Requirement:
Each record below needs to be written out exactly as it reads.

Material provided:
────────────────────────────────────────

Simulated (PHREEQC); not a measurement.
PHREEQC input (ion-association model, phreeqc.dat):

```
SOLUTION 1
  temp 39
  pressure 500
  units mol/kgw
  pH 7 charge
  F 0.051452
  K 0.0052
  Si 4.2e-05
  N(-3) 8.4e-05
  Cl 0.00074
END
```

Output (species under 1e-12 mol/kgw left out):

────────────────────────────────────────

Result:
Simulated (PHREEQC); not a measurement.
PHREEQC input (ion-association model, phreeqc.dat):

```
SOLUTION 1
  temp 39
  pressure 500
  units mol/kgw
  pH 7 charge
  F 0.051452
  K 0.0052
  Si 4.2e-05
  N(-3) 8.4e-05
  Cl 0.00074
END
```

Output (species under 1e-12 mol/kgw left out):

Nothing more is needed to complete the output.